■ Entries shown:
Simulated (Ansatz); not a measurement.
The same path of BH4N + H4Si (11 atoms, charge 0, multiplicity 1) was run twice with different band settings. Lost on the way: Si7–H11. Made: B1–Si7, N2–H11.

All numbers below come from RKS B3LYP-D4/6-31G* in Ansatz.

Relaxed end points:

■ Work request: Output every record exactly as written, with nothing dropped.

■ Answer space:
Simulated (Ansatz); not a measurement.
The same path of BH4N + H4Si (11 atoms, charge 0, multiplicity 1) was run twice with different band settings. Lost on the way: Si7–H11. Made: B1–Si7, N2–H11.

All numbers below come from RKS B3LYP-D4/6-31G* in Ansatz.

Relaxed end points:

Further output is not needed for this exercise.